* [Task item]
Print the listing below exactly as written.

* [Excerpted records]
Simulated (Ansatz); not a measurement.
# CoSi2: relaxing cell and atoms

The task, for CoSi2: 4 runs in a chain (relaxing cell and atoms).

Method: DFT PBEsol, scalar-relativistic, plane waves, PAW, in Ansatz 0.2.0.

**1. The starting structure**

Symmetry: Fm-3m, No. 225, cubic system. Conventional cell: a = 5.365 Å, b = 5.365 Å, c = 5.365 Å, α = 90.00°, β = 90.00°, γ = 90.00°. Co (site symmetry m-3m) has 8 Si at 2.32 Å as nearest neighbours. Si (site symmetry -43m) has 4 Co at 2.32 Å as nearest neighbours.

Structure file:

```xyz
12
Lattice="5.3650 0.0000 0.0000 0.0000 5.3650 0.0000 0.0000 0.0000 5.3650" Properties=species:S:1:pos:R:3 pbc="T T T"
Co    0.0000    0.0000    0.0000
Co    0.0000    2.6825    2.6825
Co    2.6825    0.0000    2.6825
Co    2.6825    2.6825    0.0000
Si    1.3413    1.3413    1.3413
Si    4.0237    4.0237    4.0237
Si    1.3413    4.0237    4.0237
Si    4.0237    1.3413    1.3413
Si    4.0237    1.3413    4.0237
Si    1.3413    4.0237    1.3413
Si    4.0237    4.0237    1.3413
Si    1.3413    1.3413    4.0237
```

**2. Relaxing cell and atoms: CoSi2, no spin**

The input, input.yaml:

* [Solution]
Simulated (Ansatz); not a measurement.
# CoSi2: relaxing cell and atoms

The task, for CoSi2: 4 runs in a chain (relaxing cell and atoms).

Method: DFT PBEsol, scalar-relativistic, plane waves, PAW, in Ansatz 0.2.0.

**1. The starting structure**

Symmetry: Fm-3m, No. 225, cubic system. Conventional cell: a = 5.365 Å, b = 5.365 Å, c = 5.365 Å, α = 90.00°, β = 90.00°, γ = 90.00°. Co (site symmetry m-3m) has 8 Si at 2.32 Å as nearest neighbours. Si (site symmetry -43m) has 4 Co at 2.32 Å as nearest neighbours.

Structure file:

```xyz
12
Lattice="5.3650 0.0000 0.0000 0.0000 5.3650 0.0000 0.0000 0.0000 5.3650" Properties=species:S:1:pos:R:3 pbc="T T T"
Co    0.0000    0.0000    0.0000
Co    0.0000    2.6825    2.6825
Co    2.6825    0.0000    2.6825
Co    2.6825    2.6825    0.0000
Si    1.3413    1.3413    1.3413
Si    4.0237    4.0237    4.0237
Si    1.3413    4.0237    4.0237
Si    4.0237    1.3413    1.3413
Si    4.0237    1.3413    4.0237
Si    1.3413    4.0237    1.3413
Si    4.0237    4.0237    1.3413
Si    1.3413    1.3413    4.0237
```

**2. Relaxing cell and atoms: CoSi2, no spin**

The input, input.yaml:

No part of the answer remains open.